### Activity
Retype, exactly as they appear below, the lines between the line holding "The sampling is now a 2×2×2 shifted mesh." and the line holding "Numbers of over", both ends included.

___

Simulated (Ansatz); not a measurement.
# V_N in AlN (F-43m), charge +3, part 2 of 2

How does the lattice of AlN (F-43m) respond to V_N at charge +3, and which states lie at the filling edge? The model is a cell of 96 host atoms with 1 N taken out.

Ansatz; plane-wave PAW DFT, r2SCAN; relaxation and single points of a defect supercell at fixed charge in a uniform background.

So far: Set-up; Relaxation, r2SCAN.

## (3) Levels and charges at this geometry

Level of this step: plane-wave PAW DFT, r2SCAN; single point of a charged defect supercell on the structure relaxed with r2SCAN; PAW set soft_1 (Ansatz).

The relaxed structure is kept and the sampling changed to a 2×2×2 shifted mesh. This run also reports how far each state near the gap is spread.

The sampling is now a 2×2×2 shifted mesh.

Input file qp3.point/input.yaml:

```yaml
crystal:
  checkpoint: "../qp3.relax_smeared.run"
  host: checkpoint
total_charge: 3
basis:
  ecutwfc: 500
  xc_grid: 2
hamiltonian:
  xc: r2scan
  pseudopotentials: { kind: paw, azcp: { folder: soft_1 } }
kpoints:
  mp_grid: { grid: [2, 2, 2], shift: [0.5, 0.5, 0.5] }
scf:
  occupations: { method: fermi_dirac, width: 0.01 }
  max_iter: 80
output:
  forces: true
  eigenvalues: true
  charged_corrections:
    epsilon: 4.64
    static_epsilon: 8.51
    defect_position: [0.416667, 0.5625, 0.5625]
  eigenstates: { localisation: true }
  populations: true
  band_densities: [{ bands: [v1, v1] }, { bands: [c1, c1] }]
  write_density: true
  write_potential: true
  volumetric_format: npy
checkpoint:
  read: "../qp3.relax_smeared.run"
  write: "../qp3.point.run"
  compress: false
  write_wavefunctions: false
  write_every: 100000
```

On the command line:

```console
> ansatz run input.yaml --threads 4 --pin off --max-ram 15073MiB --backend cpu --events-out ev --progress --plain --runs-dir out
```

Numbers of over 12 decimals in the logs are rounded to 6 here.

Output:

___

### Answer section
The sampling is now a 2×2×2 shifted mesh.

Input file qp3.point/input.yaml:

```yaml
crystal:
  checkpoint: "../qp3.relax_smeared.run"
  host: checkpoint
total_charge: 3
basis:
  ecutwfc: 500
  xc_grid: 2
hamiltonian:
  xc: r2scan
  pseudopotentials: { kind: paw, azcp: { folder: soft_1 } }
kpoints:
  mp_grid: { grid: [2, 2, 2], shift: [0.5, 0.5, 0.5] }
scf:
  occupations: { method: fermi_dirac, width: 0.01 }
  max_iter: 80
output:
  forces: true
  eigenvalues: true
  charged_corrections:
    epsilon: 4.64
    static_epsilon: 8.51
    defect_position: [0.416667, 0.5625, 0.5625]
  eigenstates: { localisation: true }
  populations: true
  band_densities: [{ bands: [v1, v1] }, { bands: [c1, c1] }]
  write_density: true
  write_potential: true
  volumetric_format: npy
checkpoint:
  read: "../qp3.relax_smeared.run"
  write: "../qp3.point.run"
  compress: false
  write_wavefunctions: false
  write_every: 100000
```

On the command line:

```console
> ansatz run input.yaml --threads 4 --pin off --max-ram 15073MiB --backend cpu --events-out ev --progress --plain --runs-dir out
```

Numbers of over 12 decimals in the logs are rounded to 6 here.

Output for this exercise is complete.